**** Data provided ****

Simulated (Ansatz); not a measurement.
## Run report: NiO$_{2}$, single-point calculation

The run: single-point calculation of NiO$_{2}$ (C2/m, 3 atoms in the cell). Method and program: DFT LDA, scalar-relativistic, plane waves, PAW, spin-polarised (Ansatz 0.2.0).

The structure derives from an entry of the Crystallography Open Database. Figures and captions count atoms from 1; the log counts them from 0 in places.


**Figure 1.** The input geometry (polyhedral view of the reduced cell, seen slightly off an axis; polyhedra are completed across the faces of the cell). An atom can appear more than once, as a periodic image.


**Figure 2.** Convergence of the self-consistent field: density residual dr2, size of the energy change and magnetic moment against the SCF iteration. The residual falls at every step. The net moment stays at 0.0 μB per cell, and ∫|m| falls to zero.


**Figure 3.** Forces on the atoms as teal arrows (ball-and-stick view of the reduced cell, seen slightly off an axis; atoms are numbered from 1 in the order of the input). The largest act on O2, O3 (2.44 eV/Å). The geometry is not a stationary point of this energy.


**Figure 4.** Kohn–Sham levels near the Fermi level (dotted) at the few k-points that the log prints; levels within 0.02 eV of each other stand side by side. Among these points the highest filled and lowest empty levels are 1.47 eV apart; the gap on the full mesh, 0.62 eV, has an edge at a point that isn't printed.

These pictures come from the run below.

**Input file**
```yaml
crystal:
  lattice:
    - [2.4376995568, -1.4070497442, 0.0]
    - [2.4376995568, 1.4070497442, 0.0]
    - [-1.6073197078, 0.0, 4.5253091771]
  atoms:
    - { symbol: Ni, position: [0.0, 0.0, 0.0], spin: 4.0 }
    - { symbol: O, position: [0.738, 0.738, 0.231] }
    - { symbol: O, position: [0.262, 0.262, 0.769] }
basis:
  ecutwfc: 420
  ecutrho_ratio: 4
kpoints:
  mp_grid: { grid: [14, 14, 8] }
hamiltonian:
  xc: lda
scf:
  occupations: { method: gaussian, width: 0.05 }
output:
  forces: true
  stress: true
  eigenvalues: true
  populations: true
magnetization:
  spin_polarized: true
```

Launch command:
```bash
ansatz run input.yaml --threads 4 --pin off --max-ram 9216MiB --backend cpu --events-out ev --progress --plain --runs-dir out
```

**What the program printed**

****

Word for word, reproduce the listing from its first line through the line that has "The run: single-point" in it, and go no further.

Simulated (Ansatz); not a measurement.
## Run report: NiO$_{2}$, single-point calculation

The run: single-point calculation of NiO$_{2}$ (C2/m, 3 atoms in the cell). Method and program: DFT LDA, scalar-relativistic, plane waves, PAW, spin-polarised (Ansatz 0.2.0).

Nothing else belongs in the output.